- REQUIRED ACTION -
Of the records that follow, copy only the lines from the line containing "Level 2: CAM-B3LYP-D3(BJ)/def2-SVP" to the line containing "Level 3: PBE-D3(BJ)/def2-SVP", both included, exactly as written.

- ENTRIES PROVIDED -
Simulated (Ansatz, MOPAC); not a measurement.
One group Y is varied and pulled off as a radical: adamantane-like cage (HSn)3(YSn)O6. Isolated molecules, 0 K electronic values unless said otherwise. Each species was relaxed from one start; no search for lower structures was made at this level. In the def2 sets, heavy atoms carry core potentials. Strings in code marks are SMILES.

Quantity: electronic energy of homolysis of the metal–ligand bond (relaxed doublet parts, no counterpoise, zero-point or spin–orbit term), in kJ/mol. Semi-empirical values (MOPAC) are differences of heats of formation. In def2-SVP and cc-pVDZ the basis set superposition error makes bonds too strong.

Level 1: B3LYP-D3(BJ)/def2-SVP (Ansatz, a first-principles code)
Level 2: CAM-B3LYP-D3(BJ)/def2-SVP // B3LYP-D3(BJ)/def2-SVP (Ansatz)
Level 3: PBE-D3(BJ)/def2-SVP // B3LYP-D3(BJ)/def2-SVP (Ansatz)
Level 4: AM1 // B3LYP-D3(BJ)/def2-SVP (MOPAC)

- RESULT -
Level 2: CAM-B3LYP-D3(BJ)/def2-SVP // B3LYP-D3(BJ)/def2-SVP (Ansatz)
Level 3: PBE-D3(BJ)/def2-SVP // B3LYP-D3(BJ)/def2-SVP (Ansatz)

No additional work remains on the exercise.